◆ **Work request**
Write out the listing below again, precisely as it is given.

◆ **Listed records**
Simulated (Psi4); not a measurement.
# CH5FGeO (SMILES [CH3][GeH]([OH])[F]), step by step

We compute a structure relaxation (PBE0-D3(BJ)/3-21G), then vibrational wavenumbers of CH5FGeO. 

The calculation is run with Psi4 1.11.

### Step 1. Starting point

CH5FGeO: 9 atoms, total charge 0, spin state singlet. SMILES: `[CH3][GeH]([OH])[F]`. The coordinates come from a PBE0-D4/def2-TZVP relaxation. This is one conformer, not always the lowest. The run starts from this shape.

◆ **Reply**
Simulated (Psi4); not a measurement.
# CH5FGeO (SMILES [CH3][GeH]([OH])[F]), step by step

We compute a structure relaxation (PBE0-D3(BJ)/3-21G), then vibrational wavenumbers of CH5FGeO. 

The calculation is run with Psi4 1.11.

### Step 1. Starting point

CH5FGeO: 9 atoms, total charge 0, spin state singlet. SMILES: `[CH3][GeH]([OH])[F]`. The coordinates come from a PBE0-D4/def2-TZVP relaxation. This is one conformer, not always the lowest. The run starts from this shape.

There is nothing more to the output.